__Assigned task__. Stop after the line that contains "### 2 Single point, PBE+D3(BJ)"; until then, restate each line of the entries word for word from the very first.

_ _ _
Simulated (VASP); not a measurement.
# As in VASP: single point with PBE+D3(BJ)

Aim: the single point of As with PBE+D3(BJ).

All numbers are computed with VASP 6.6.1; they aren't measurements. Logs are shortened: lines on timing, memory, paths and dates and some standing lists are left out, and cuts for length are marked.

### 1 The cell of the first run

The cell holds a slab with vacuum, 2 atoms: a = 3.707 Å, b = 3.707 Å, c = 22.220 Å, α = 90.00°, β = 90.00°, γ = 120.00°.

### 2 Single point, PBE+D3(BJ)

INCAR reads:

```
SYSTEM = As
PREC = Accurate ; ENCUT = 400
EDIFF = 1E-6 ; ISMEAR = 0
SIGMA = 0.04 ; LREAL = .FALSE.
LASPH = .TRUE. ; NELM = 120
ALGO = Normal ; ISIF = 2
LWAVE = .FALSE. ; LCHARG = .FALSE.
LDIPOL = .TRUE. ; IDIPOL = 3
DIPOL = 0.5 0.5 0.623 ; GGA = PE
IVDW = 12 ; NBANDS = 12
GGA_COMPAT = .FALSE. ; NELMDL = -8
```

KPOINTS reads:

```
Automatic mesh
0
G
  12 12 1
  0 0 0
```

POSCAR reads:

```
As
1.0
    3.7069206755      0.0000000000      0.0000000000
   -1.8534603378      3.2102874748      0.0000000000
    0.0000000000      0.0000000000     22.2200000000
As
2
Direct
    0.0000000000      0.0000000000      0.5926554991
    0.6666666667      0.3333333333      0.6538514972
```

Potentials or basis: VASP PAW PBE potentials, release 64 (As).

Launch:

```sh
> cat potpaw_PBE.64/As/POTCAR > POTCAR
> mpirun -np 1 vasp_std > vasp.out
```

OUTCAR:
_ _ _

__Task result__.
Simulated (VASP); not a measurement.
# As in VASP: single point with PBE+D3(BJ)

Aim: the single point of As with PBE+D3(BJ).

All numbers are computed with VASP 6.6.1; they aren't measurements. Logs are shortened: lines on timing, memory, paths and dates and some standing lists are left out, and cuts for length are marked.

### 1 The cell of the first run

The cell holds a slab with vacuum, 2 atoms: a = 3.707 Å, b = 3.707 Å, c = 22.220 Å, α = 90.00°, β = 90.00°, γ = 120.00°.

### 2 Single point, PBE+D3(BJ)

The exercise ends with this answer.